### STORED DATA
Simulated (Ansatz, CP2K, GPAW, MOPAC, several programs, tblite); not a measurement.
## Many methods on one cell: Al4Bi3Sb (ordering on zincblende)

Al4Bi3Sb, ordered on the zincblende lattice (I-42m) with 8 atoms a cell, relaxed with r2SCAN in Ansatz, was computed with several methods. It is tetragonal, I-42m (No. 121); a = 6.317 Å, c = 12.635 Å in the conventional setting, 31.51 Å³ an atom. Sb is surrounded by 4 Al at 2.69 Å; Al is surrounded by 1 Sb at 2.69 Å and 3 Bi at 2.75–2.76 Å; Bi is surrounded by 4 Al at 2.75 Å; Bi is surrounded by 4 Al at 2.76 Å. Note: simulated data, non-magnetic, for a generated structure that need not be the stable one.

### WORK TASK
Write out each entry again, leaving every word as it is.

### ANSWER SPACE
Simulated (Ansatz, CP2K, GPAW, MOPAC, several programs, tblite); not a measurement.
## Many methods on one cell: Al4Bi3Sb (ordering on zincblende)

Al4Bi3Sb, ordered on the zincblende lattice (I-42m) with 8 atoms a cell, relaxed with r2SCAN in Ansatz, was computed with several methods. It is tetragonal, I-42m (No. 121); a = 6.317 Å, c = 12.635 Å in the conventional setting, 31.51 Å³ an atom. Sb is surrounded by 4 Al at 2.69 Å; Al is surrounded by 1 Sb at 2.69 Å and 3 Bi at 2.75–2.76 Å; Bi is surrounded by 4 Al at 2.75 Å; Bi is surrounded by 4 Al at 2.76 Å. Note: simulated data, non-magnetic, for a generated structure that need not be the stable one.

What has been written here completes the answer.